## WORK ORDER
Taking the listing below, restate word for word each line from the line with "Where does this" to the line with "## Step 4: Another rough relaxation", ends included, and stop there.

::: STORED DATA :::

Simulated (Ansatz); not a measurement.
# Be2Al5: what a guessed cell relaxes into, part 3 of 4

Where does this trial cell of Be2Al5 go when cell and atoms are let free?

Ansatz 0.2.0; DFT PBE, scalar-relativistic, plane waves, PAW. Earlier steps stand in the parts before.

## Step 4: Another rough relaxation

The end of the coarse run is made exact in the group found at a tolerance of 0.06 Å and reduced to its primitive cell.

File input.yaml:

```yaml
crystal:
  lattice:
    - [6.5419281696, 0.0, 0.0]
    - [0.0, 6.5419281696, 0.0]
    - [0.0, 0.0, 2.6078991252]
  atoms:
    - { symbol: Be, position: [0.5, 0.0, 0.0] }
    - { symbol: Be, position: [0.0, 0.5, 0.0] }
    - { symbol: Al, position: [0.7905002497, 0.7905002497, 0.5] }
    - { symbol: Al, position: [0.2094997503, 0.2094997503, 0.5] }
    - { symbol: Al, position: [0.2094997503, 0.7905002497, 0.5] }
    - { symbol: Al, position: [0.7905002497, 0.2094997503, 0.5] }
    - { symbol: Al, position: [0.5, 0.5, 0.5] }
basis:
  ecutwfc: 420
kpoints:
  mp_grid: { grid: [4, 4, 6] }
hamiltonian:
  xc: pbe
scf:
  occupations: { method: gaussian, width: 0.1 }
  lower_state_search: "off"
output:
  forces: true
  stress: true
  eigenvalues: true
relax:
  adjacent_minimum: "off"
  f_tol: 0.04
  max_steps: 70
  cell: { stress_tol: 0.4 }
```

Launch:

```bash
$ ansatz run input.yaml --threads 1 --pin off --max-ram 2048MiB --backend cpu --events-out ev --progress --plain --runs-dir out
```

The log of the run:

:::

## EXERCISE SOLUTION
Where does this trial cell of Be2Al5 go when cell and atoms are let free?

Ansatz 0.2.0; DFT PBE, scalar-relativistic, plane waves, PAW. Earlier steps stand in the parts before.

## Step 4: Another rough relaxation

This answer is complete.